WORK INSTRUCTION: Word for word, restate every entry that follows.

EXTRACTED RECORDS:
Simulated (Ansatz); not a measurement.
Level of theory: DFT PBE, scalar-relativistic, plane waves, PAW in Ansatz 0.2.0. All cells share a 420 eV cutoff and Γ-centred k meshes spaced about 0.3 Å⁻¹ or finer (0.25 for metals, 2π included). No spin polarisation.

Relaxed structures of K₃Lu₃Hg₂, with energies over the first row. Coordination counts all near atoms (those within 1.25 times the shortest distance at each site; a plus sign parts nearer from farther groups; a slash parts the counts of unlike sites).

SOLUTION:
Simulated (Ansatz); not a measurement.
Level of theory: DFT PBE, scalar-relativistic, plane waves, PAW in Ansatz 0.2.0. All cells share a 420 eV cutoff and Γ-centred k meshes spaced about 0.3 Å⁻¹ or finer (0.25 for metals, 2π included). No spin polarisation.

Relaxed structures of K₃Lu₃Hg₂, with energies over the first row. Coordination counts all near atoms (those within 1.25 times the shortest distance at each site; a plus sign parts nearer from farther groups; a slash parts the counts of unlike sites).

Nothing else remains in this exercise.